:: DATA EXTRACTS ::
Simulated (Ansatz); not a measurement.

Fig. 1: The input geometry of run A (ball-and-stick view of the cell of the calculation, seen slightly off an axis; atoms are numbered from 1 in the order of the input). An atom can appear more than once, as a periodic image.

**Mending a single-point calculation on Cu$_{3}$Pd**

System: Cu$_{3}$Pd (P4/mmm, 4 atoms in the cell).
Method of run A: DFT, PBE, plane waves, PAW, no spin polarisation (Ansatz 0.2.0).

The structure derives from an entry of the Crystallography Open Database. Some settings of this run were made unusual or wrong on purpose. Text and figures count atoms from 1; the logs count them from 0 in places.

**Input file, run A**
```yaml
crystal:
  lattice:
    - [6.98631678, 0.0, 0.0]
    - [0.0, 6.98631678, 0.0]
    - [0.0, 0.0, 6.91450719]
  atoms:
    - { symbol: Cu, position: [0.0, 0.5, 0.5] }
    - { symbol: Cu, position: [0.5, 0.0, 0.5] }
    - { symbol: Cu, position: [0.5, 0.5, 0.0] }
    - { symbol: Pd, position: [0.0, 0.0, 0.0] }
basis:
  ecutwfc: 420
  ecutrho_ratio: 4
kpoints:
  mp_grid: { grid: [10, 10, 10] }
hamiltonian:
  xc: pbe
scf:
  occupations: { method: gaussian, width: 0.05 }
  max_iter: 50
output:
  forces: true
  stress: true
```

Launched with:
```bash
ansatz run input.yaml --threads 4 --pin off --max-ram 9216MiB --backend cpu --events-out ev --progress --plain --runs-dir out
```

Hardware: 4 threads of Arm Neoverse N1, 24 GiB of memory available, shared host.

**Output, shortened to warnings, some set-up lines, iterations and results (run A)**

:: ASSIGNED TASK ::
Within the material above, the line with "Fig. 1: The" opens the range and the line with "Method of run" closes it; reproduce that range word for word.

:: EXERCISE ANSWER ::
Fig. 1: The input geometry of run A (ball-and-stick view of the cell of the calculation, seen slightly off an axis; atoms are numbered from 1 in the order of the input). An atom can appear more than once, as a periodic image.

**Mending a single-point calculation on Cu$_{3}$Pd**

System: Cu$_{3}$Pd (P4/mmm, 4 atoms in the cell).
Method of run A: DFT, PBE, plane waves, PAW, no spin polarisation (Ansatz 0.2.0).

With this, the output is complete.